• _WORK TASK_
Give again, word for word, every line in the entries below from the line with "Task: single point" up to and including the line with "NBANDS = 35", and no other line.

**********

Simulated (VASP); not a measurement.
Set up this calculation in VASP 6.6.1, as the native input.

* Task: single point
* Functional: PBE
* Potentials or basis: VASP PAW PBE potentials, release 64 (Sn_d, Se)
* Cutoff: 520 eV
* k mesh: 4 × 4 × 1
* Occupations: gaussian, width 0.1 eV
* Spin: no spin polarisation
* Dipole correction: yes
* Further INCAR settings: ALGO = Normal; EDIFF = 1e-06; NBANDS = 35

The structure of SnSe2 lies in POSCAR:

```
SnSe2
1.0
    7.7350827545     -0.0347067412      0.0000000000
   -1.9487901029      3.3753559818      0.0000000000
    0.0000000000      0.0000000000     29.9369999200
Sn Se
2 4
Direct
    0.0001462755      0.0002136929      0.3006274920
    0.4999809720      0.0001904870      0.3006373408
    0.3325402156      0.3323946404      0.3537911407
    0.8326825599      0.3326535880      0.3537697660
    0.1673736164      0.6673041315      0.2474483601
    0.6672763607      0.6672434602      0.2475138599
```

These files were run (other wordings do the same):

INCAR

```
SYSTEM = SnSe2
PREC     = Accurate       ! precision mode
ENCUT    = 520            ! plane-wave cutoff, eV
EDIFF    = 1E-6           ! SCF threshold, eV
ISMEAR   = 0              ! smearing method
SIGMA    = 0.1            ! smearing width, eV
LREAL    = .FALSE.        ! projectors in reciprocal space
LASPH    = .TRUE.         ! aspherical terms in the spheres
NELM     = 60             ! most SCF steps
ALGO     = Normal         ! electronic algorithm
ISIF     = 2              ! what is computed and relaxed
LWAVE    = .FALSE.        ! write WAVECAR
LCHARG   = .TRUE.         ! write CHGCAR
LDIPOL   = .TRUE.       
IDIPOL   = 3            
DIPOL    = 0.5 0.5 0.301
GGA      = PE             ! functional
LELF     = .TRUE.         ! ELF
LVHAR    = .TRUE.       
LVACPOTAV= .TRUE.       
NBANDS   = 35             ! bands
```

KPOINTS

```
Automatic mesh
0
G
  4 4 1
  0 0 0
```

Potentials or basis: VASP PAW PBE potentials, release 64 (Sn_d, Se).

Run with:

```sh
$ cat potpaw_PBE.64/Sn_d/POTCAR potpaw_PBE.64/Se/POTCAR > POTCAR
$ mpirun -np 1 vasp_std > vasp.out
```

**********

• _WRITTEN SOLUTION_
* Task: single point
* Functional: PBE
* Potentials or basis: VASP PAW PBE potentials, release 64 (Sn_d, Se)
* Cutoff: 520 eV
* k mesh: 4 × 4 × 1
* Occupations: gaussian, width 0.1 eV
* Spin: no spin polarisation
* Dipole correction: yes
* Further INCAR settings: ALGO = Normal; EDIFF = 1e-06; NBANDS = 35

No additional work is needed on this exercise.